## [Brief]
Please retype the material beneath this task exactly, starting with its first line and finishing with the line containing "A: With the".

## [Listed entries]
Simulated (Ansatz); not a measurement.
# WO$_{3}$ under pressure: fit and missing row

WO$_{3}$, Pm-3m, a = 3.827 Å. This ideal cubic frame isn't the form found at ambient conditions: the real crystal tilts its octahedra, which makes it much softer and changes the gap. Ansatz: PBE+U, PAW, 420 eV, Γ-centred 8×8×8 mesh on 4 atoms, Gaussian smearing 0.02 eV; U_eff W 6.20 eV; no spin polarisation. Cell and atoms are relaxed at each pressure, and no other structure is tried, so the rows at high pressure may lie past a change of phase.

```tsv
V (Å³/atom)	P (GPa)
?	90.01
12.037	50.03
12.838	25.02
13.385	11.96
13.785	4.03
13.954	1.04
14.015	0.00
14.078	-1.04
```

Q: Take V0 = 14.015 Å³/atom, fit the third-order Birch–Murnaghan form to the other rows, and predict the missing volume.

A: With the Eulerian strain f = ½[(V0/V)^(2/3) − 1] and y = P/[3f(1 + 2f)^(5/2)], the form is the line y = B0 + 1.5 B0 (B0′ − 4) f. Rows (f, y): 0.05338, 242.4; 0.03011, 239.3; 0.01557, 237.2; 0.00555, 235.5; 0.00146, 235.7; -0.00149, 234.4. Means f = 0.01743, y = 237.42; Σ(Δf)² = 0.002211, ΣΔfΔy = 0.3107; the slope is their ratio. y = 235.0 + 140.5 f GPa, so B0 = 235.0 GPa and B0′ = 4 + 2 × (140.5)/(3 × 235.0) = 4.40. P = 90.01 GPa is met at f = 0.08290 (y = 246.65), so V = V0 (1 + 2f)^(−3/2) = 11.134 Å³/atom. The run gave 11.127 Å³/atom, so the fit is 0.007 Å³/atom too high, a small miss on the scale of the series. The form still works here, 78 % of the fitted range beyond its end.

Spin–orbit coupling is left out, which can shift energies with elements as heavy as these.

## [Exercise solution]
Simulated (Ansatz); not a measurement.
# WO$_{3}$ under pressure: fit and missing row

WO$_{3}$, Pm-3m, a = 3.827 Å. This ideal cubic frame isn't the form found at ambient conditions: the real crystal tilts its octahedra, which makes it much softer and changes the gap. Ansatz: PBE+U, PAW, 420 eV, Γ-centred 8×8×8 mesh on 4 atoms, Gaussian smearing 0.02 eV; U_eff W 6.20 eV; no spin polarisation. Cell and atoms are relaxed at each pressure, and no other structure is tried, so the rows at high pressure may lie past a change of phase.

```tsv
V (Å³/atom)	P (GPa)
?	90.01
12.037	50.03
12.838	25.02
13.385	11.96
13.785	4.03
13.954	1.04
14.015	0.00
14.078	-1.04
```

Q: Take V0 = 14.015 Å³/atom, fit the third-order Birch–Murnaghan form to the other rows, and predict the missing volume.

A: With the Eulerian strain f = ½[(V0/V)^(2/3) − 1] and y = P/[3f(1 + 2f)^(5/2)], the form is the line y = B0 + 1.5 B0 (B0′ − 4) f. Rows (f, y): 0.05338, 242.4; 0.03011, 239.3; 0.01557, 237.2; 0.00555, 235.5; 0.00146, 235.7; -0.00149, 234.4. Means f = 0.01743, y = 237.42; Σ(Δf)² = 0.002211, ΣΔfΔy = 0.3107; the slope is their ratio. y = 235.0 + 140.5 f GPa, so B0 = 235.0 GPa and B0′ = 4 + 2 × (140.5)/(3 × 235.0) = 4.40. P = 90.01 GPa is met at f = 0.08290 (y = 246.65), so V = V0 (1 + 2f)^(−3/2) = 11.134 Å³/atom. The run gave 11.127 Å³/atom, so the fit is 0.007 Å³/atom too high, a small miss on the scale of the series. The form still works here, 78 % of the fitted range beyond its end.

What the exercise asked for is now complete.